◆ Extracted data
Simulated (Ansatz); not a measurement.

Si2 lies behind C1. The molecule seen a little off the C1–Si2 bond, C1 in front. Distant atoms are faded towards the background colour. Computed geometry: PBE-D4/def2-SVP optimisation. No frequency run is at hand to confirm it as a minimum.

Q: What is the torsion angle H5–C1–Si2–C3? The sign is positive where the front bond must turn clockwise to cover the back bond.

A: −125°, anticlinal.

◆ Activity
The complete listing, transcribed exactly, is the expected answer.

◆ Task answer
Simulated (Ansatz); not a measurement.

Si2 lies behind C1. The molecule seen a little off the C1–Si2 bond, C1 in front. Distant atoms are faded towards the background colour. Computed geometry: PBE-D4/def2-SVP optimisation. No frequency run is at hand to confirm it as a minimum.

Q: What is the torsion angle H5–C1–Si2–C3? The sign is positive where the front bond must turn clockwise to cover the back bond.

A: −125°, anticlinal.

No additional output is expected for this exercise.